[Opening Information shown section]

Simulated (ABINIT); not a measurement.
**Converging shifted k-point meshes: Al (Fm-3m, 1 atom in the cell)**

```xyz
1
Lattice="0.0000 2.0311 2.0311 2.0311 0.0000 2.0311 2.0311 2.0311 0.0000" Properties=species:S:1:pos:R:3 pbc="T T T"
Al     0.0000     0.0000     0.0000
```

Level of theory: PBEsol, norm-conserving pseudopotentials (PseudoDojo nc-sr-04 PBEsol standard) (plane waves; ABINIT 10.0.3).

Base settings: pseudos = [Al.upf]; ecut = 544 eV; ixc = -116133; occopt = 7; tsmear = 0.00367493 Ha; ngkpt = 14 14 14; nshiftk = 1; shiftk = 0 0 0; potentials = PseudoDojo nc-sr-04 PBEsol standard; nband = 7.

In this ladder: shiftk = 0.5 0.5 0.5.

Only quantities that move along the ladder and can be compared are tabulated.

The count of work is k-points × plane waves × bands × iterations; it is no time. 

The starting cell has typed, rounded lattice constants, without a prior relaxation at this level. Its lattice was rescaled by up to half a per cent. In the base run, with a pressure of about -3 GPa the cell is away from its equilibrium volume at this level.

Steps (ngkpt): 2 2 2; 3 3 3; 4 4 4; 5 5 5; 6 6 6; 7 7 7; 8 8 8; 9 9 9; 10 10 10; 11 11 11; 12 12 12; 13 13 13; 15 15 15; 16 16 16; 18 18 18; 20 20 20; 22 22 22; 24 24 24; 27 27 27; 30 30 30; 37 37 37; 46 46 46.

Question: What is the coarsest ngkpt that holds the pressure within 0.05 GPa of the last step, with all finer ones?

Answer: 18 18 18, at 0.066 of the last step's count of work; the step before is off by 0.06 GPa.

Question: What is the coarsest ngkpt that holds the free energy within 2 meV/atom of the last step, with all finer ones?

[Closing Information shown section]

• Assigned task: Return exactly the lines above from the line that has "in the cell)**" through the line that has "In this ladder: shiftk = 0.5 0.5 0.5.", inclusive, and nothing else.

• Task result:
**Converging shifted k-point meshes: Al (Fm-3m, 1 atom in the cell)**

```xyz
1
Lattice="0.0000 2.0311 2.0311 2.0311 0.0000 2.0311 2.0311 2.0311 0.0000" Properties=species:S:1:pos:R:3 pbc="T T T"
Al     0.0000     0.0000     0.0000
```

Level of theory: PBEsol, norm-conserving pseudopotentials (PseudoDojo nc-sr-04 PBEsol standard) (plane waves; ABINIT 10.0.3).

Base settings: pseudos = [Al.upf]; ecut = 544 eV; ixc = -116133; occopt = 7; tsmear = 0.00367493 Ha; ngkpt = 14 14 14; nshiftk = 1; shiftk = 0 0 0; potentials = PseudoDojo nc-sr-04 PBEsol standard; nband = 7.

In this ladder: shiftk = 0.5 0.5 0.5.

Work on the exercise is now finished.